§ **Work order**:
Print each record below character for character.

----- Data excerpts

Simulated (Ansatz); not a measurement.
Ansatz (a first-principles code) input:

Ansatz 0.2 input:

----------

§ **Response box**:
Simulated (Ansatz); not a measurement.
Ansatz (a first-principles code) input:

Ansatz 0.2 input:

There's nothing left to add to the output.